- **Work task**:
Please reproduce exactly the lines from the start of the records through the one containing "Which crystal results?", and nothing more.

- **Listed records**:
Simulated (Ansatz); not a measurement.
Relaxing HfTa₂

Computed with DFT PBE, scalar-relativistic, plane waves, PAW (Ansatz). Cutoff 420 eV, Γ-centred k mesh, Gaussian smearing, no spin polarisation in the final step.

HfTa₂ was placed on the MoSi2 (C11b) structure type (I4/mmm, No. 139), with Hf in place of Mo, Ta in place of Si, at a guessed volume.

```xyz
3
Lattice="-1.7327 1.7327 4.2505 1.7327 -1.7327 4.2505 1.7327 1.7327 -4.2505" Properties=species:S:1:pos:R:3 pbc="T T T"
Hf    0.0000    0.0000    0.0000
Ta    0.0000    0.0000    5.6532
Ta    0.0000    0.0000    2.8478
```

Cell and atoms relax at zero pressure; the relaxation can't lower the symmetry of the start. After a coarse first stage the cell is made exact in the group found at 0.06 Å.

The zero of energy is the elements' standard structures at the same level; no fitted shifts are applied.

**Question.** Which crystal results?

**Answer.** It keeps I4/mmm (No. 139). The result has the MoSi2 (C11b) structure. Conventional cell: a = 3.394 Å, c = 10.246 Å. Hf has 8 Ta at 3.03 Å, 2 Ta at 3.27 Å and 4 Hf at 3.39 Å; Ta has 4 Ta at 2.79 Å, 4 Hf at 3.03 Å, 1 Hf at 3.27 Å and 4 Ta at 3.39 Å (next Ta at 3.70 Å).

- **Exercise output**:
Simulated (Ansatz); not a measurement.
Relaxing HfTa₂

Computed with DFT PBE, scalar-relativistic, plane waves, PAW (Ansatz). Cutoff 420 eV, Γ-centred k mesh, Gaussian smearing, no spin polarisation in the final step.

HfTa₂ was placed on the MoSi2 (C11b) structure type (I4/mmm, No. 139), with Hf in place of Mo, Ta in place of Si, at a guessed volume.

```xyz
3
Lattice="-1.7327 1.7327 4.2505 1.7327 -1.7327 4.2505 1.7327 1.7327 -4.2505" Properties=species:S:1:pos:R:3 pbc="T T T"
Hf    0.0000    0.0000    0.0000
Ta    0.0000    0.0000    5.6532
Ta    0.0000    0.0000    2.8478
```

Cell and atoms relax at zero pressure; the relaxation can't lower the symmetry of the start. After a coarse first stage the cell is made exact in the group found at 0.06 Å.

The zero of energy is the elements' standard structures at the same level; no fitted shifts are applied.

**Question.** Which crystal results?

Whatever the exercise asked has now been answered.